● **Work item**
Starting at the first line of the listing below and ending at the line with "Aim: screening, gap", copy each line exactly.

---------- Input data ----------
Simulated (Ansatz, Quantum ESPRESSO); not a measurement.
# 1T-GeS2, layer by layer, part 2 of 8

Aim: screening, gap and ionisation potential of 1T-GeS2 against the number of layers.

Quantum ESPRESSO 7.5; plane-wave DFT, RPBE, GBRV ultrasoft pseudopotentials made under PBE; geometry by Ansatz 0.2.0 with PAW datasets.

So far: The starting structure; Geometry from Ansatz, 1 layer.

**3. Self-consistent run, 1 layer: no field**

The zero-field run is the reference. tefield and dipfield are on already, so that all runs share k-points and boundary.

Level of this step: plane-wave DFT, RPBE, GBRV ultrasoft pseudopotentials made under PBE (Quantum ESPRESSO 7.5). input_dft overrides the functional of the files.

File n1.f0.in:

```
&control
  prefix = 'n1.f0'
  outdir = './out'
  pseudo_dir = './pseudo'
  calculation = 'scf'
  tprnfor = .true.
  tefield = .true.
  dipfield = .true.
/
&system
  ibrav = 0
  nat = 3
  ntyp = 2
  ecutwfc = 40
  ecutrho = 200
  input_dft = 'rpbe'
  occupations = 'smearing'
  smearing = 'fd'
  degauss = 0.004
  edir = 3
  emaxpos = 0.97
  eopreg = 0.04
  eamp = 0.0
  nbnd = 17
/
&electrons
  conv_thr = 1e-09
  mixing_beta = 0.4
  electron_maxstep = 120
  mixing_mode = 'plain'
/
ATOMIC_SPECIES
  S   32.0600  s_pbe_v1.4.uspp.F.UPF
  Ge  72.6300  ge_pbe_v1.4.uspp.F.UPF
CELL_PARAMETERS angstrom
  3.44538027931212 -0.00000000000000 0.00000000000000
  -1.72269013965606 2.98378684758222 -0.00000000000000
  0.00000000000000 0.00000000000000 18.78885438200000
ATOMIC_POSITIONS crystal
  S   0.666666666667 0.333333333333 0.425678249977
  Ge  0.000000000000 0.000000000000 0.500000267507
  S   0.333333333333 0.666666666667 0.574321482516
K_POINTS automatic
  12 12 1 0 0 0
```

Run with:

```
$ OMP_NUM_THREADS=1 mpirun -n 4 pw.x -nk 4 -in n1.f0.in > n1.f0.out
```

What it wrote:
----------

● **Answer area**
Simulated (Ansatz, Quantum ESPRESSO); not a measurement.
# 1T-GeS2, layer by layer, part 2 of 8

Aim: screening, gap and ionisation potential of 1T-GeS2 against the number of layers.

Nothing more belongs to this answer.